Work instruction:
From the records below, please repeat exactly the line that has "Electronic character: metallic.", the line that has "The layer was", and every line between them, and nothing else.

(Beginning of Excerpted records)
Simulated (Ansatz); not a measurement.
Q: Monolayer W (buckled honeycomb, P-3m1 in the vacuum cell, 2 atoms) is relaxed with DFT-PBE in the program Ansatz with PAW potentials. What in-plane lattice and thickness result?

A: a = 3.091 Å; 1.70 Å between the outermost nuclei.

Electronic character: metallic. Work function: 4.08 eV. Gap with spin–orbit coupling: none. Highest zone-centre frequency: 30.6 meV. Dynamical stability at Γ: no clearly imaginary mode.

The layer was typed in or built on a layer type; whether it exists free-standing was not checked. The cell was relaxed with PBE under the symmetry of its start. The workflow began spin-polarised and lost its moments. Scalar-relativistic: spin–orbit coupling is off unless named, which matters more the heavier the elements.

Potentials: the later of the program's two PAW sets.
(End of Excerpted records)

Answer space:
Electronic character: metallic. Work function: 4.08 eV. Gap with spin–orbit coupling: none. Highest zone-centre frequency: 30.6 meV. Dynamical stability at Γ: no clearly imaginary mode.

The layer was typed in or built on a layer type; whether it exists free-standing was not checked. The cell was relaxed with PBE under the symmetry of its start. The workflow began spin-polarised and lost its moments. Scalar-relativistic: spin–orbit coupling is off unless named, which matters more the heavier the elements.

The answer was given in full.